▸ **ACTION ITEM**: Return only the stretch of the material below that begins with the line containing "Aim: how closely" and ends with the line containing "VASP 6.6.1 and Ansatz 0.2.0.", exactly; both of those lines belong to it.

--- SUPPLIED DATA Enclosed Below ---

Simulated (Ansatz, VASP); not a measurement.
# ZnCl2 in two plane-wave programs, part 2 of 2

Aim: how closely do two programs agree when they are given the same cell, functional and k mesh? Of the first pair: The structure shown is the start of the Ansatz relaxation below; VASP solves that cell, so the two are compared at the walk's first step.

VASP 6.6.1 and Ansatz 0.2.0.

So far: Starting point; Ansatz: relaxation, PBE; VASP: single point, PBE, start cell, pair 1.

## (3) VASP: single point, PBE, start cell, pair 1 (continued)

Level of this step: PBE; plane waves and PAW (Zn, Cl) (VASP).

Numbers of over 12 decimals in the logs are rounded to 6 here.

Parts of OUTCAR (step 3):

--- End of Enclosed SUPPLIED DATA ---

▸ **SOLUTION**:
Aim: how closely do two programs agree when they are given the same cell, functional and k mesh? Of the first pair: The structure shown is the start of the Ansatz relaxation below; VASP solves that cell, so the two are compared at the walk's first step.

VASP 6.6.1 and Ansatz 0.2.0.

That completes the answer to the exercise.